● ● ● ●

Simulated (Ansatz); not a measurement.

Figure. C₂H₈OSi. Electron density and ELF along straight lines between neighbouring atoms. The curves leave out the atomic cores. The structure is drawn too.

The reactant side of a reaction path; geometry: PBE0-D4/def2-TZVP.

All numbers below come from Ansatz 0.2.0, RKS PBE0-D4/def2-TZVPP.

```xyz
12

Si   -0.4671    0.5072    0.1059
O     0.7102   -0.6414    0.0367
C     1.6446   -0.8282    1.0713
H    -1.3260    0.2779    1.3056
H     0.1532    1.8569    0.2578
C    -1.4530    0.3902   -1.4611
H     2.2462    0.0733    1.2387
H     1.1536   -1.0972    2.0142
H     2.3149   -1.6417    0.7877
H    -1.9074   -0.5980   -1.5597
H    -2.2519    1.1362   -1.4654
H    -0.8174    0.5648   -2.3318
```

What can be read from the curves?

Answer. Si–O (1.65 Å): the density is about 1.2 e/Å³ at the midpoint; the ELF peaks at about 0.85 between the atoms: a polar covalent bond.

● ● ● ●

Repeat the whole listing exactly, with no omissions.

== Task answer ==
Simulated (Ansatz); not a measurement.

Figure. C₂H₈OSi. Electron density and ELF along straight lines between neighbouring atoms. The curves leave out the atomic cores. The structure is drawn too.

The reactant side of a reaction path; geometry: PBE0-D4/def2-TZVP.

All numbers below come from Ansatz 0.2.0, RKS PBE0-D4/def2-TZVPP.

```xyz
12

Si   -0.4671    0.5072    0.1059
O     0.7102   -0.6414    0.0367
C     1.6446   -0.8282    1.0713
H    -1.3260    0.2779    1.3056
H     0.1532    1.8569    0.2578
C    -1.4530    0.3902   -1.4611
H     2.2462    0.0733    1.2387
H     1.1536   -1.0972    2.0142
H     2.3149   -1.6417    0.7877
H    -1.9074   -0.5980   -1.5597
H    -2.2519    1.1362   -1.4654
H    -0.8174    0.5648   -2.3318
```

What can be read from the curves?

Answer. Si–O (1.65 Å): the density is about 1.2 e/Å³ at the midpoint; the ELF peaks at about 0.85 between the atoms: a polar covalent bond.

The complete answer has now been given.